━━━

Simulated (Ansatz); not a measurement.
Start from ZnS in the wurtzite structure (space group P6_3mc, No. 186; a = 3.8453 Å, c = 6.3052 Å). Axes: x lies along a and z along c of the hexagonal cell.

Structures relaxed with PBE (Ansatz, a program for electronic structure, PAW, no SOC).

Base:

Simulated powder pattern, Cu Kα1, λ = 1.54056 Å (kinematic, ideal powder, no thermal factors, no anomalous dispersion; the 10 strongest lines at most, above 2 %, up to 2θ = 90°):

━━━

◆ Work task
This exercise needs each record retyped exactly as shown.

◆ Task solution
Simulated (Ansatz); not a measurement.
Start from ZnS in the wurtzite structure (space group P6_3mc, No. 186; a = 3.8453 Å, c = 6.3052 Å). Axes: x lies along a and z along c of the hexagonal cell.

Structures relaxed with PBE (Ansatz, a program for electronic structure, PAW, no SOC).

Base:

Simulated powder pattern, Cu Kα1, λ = 1.54056 Å (kinematic, ideal powder, no thermal factors, no anomalous dispersion; the 10 strongest lines at most, above 2 %, up to 2θ = 90°):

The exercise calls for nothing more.